Work order: Every line of the records below should be restated exactly.

________________

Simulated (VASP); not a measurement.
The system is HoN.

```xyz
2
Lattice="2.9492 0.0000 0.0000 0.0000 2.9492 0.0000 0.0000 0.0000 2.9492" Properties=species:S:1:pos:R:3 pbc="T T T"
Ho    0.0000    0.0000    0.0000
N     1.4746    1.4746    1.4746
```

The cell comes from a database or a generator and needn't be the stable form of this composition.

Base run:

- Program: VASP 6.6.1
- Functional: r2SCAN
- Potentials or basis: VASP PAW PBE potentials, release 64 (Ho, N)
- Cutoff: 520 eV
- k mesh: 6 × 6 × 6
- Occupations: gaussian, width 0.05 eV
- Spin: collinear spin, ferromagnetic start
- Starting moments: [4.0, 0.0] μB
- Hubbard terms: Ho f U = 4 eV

________________

Task result:
Simulated (VASP); not a measurement.
The system is HoN.

```xyz
2
Lattice="2.9492 0.0000 0.0000 0.0000 2.9492 0.0000 0.0000 0.0000 2.9492" Properties=species:S:1:pos:R:3 pbc="T T T"
Ho    0.0000    0.0000    0.0000
N     1.4746    1.4746    1.4746
```

The cell comes from a database or a generator and needn't be the stable form of this composition.

Base run:

- Program: VASP 6.6.1
- Functional: r2SCAN
- Potentials or basis: VASP PAW PBE potentials, release 64 (Ho, N)
- Cutoff: 520 eV
- k mesh: 6 × 6 × 6
- Occupations: gaussian, width 0.05 eV
- Spin: collinear spin, ferromagnetic start
- Starting moments: [4.0, 0.0] μB
- Hubbard terms: Ho f U = 4 eV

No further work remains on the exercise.